Set down exactly the first line of the entries and every line after it, through the line with "gives -5.5 GPa.".

__GIVEN DATA__:
◇ ◇ ◇
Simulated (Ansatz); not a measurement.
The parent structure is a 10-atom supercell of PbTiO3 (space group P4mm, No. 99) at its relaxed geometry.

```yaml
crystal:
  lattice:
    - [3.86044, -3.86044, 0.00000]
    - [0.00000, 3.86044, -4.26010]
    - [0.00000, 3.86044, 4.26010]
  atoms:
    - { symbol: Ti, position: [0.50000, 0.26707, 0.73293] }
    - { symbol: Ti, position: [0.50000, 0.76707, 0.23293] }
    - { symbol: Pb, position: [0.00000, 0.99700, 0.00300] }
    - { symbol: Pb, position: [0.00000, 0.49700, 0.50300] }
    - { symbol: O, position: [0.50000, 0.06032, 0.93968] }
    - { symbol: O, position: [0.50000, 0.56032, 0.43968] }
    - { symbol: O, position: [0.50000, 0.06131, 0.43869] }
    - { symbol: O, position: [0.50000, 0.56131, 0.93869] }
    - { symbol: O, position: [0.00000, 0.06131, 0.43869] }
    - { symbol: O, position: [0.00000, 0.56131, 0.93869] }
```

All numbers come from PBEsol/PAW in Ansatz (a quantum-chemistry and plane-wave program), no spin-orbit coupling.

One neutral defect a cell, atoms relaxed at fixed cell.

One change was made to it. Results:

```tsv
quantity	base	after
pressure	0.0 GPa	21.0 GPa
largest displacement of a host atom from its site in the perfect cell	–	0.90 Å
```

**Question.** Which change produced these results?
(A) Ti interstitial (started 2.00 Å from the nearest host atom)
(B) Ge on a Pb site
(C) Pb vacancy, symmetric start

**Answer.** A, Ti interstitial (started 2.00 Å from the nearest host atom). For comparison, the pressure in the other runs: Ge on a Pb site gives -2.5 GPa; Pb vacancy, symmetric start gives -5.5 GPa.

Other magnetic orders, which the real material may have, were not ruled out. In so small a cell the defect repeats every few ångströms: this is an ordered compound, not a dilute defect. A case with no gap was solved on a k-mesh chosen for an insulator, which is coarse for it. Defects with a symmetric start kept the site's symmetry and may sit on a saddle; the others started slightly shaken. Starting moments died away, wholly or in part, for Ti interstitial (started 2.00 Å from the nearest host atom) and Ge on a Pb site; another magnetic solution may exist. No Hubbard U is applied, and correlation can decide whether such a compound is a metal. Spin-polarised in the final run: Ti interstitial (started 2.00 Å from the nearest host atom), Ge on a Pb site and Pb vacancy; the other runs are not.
◇ ◇ ◇

__RESPONSE__:
Simulated (Ansatz); not a measurement.
The parent structure is a 10-atom supercell of PbTiO3 (space group P4mm, No. 99) at its relaxed geometry.

```yaml
crystal:
  lattice:
    - [3.86044, -3.86044, 0.00000]
    - [0.00000, 3.86044, -4.26010]
    - [0.00000, 3.86044, 4.26010]
  atoms:
    - { symbol: Ti, position: [0.50000, 0.26707, 0.73293] }
    - { symbol: Ti, position: [0.50000, 0.76707, 0.23293] }
    - { symbol: Pb, position: [0.00000, 0.99700, 0.00300] }
    - { symbol: Pb, position: [0.00000, 0.49700, 0.50300] }
    - { symbol: O, position: [0.50000, 0.06032, 0.93968] }
    - { symbol: O, position: [0.50000, 0.56032, 0.43968] }
    - { symbol: O, position: [0.50000, 0.06131, 0.43869] }
    - { symbol: O, position: [0.50000, 0.56131, 0.93869] }
    - { symbol: O, position: [0.00000, 0.06131, 0.43869] }
    - { symbol: O, position: [0.00000, 0.56131, 0.93869] }
```

All numbers come from PBEsol/PAW in Ansatz (a quantum-chemistry and plane-wave program), no spin-orbit coupling.

One neutral defect a cell, atoms relaxed at fixed cell.

One change was made to it. Results:

```tsv
quantity	base	after
pressure	0.0 GPa	21.0 GPa
largest displacement of a host atom from its site in the perfect cell	–	0.90 Å
```

**Question.** Which change produced these results?
(A) Ti interstitial (started 2.00 Å from the nearest host atom)
(B) Ge on a Pb site
(C) Pb vacancy, symmetric start

**Answer.** A, Ti interstitial (started 2.00 Å from the nearest host atom). For comparison, the pressure in the other runs: Ge on a Pb site gives -2.5 GPa; Pb vacancy, symmetric start gives -5.5 GPa.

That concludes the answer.